◇ ◇ ◇ ◇

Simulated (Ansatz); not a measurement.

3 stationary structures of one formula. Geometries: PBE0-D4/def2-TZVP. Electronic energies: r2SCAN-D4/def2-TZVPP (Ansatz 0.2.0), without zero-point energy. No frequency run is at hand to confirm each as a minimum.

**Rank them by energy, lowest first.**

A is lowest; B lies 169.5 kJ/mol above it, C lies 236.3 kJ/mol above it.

◇ ◇ ◇ ◇

WORK REQUEST
Starting with the first line of the entries, transcribe every line up to and including the one with "energy, lowest first.**".

RESULT
Simulated (Ansatz); not a measurement.

3 stationary structures of one formula. Geometries: PBE0-D4/def2-TZVP. Electronic energies: r2SCAN-D4/def2-TZVPP (Ansatz 0.2.0), without zero-point energy. No frequency run is at hand to confirm each as a minimum.

**Rank them by energy, lowest first.**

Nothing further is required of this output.